========================================

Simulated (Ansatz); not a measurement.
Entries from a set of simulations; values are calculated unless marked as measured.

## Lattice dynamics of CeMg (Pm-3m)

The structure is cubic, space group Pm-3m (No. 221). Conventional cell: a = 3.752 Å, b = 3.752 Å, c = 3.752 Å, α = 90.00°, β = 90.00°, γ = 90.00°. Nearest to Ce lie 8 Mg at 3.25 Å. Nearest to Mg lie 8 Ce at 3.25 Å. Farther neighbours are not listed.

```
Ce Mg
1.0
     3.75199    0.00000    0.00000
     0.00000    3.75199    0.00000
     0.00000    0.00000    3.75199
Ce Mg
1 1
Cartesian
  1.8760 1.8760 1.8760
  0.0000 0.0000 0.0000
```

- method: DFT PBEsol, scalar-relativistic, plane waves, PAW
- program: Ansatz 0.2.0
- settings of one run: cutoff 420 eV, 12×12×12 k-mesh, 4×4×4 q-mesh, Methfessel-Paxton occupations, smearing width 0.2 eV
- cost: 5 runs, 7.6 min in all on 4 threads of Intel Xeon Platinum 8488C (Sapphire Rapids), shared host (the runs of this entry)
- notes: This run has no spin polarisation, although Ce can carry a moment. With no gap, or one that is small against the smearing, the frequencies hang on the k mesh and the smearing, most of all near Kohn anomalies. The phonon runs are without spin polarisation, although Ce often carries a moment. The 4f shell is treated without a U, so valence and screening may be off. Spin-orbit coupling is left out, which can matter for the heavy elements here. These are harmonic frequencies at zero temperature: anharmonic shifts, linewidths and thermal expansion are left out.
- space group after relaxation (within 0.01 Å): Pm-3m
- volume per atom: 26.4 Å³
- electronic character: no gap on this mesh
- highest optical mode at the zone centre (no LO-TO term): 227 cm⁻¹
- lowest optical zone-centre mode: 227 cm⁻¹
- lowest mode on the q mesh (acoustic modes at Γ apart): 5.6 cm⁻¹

========================================

# Task item
Please return every line from the first one in the records above down to the line containing "## Lattice dynamics of CeMg (Pm-3m)", including both, exactly as written and nothing more.

# Task output
Simulated (Ansatz); not a measurement.
Entries from a set of simulations; values are calculated unless marked as measured.

## Lattice dynamics of CeMg (Pm-3m)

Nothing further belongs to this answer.